▶ **RAW DATA**
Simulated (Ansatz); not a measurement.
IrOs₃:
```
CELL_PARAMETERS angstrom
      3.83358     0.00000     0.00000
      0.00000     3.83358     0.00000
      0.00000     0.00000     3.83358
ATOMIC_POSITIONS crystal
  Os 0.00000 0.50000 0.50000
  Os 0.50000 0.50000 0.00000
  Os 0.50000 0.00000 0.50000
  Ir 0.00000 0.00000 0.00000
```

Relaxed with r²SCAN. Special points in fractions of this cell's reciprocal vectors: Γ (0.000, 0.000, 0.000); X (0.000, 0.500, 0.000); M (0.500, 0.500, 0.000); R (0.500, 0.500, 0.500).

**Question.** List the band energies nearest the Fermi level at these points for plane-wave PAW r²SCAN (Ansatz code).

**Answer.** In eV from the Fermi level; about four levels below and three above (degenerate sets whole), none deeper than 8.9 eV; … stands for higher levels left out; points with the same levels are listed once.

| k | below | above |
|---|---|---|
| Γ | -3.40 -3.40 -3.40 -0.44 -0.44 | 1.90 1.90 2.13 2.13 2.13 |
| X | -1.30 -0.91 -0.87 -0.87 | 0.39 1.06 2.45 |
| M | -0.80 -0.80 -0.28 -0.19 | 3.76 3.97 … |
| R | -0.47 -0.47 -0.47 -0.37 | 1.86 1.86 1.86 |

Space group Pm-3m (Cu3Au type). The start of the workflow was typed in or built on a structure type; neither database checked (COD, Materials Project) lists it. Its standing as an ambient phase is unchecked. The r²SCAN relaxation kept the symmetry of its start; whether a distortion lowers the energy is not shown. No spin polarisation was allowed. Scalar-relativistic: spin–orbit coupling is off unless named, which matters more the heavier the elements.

▶ **ACTION ITEM**
The lines to return begin at the first line of the records and end at the line holding "1.86 1.86 |"; please return them exactly, including both, and nothing beyond.

▶ **ANSWER AREA**
Simulated (Ansatz); not a measurement.
IrOs₃:
```
CELL_PARAMETERS angstrom
      3.83358     0.00000     0.00000
      0.00000     3.83358     0.00000
      0.00000     0.00000     3.83358
ATOMIC_POSITIONS crystal
  Os 0.00000 0.50000 0.50000
  Os 0.50000 0.50000 0.00000
  Os 0.50000 0.00000 0.50000
  Ir 0.00000 0.00000 0.00000
```

Relaxed with r²SCAN. Special points in fractions of this cell's reciprocal vectors: Γ (0.000, 0.000, 0.000); X (0.000, 0.500, 0.000); M (0.500, 0.500, 0.000); R (0.500, 0.500, 0.500).

**Question.** List the band energies nearest the Fermi level at these points for plane-wave PAW r²SCAN (Ansatz code).

**Answer.** In eV from the Fermi level; about four levels below and three above (degenerate sets whole), none deeper than 8.9 eV; … stands for higher levels left out; points with the same levels are listed once.

| k | below | above |
|---|---|---|
| Γ | -3.40 -3.40 -3.40 -0.44 -0.44 | 1.90 1.90 2.13 2.13 2.13 |
| X | -1.30 -0.91 -0.87 -0.87 | 0.39 1.06 2.45 |
| M | -0.80 -0.80 -0.28 -0.19 | 3.76 3.97 … |
| R | -0.47 -0.47 -0.47 -0.37 | 1.86 1.86 1.86 |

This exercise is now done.